Action item: Quote exactly and only this range of lines in the data below: the line that holds "0.00 | -0.07 |" to the line that holds "2.09 | 0.09 |", both included.

Entries supplied:
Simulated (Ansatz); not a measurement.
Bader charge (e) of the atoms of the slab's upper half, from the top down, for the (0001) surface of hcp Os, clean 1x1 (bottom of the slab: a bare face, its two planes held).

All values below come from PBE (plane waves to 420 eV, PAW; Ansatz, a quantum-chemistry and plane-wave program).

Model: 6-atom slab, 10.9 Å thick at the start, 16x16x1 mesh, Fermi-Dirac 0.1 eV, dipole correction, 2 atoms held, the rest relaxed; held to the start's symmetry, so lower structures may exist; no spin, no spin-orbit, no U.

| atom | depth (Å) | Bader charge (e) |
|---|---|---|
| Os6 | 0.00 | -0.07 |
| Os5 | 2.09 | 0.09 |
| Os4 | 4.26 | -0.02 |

Reply:
| Os6 | 0.00 | -0.07 |
| Os5 | 2.09 | 0.09 |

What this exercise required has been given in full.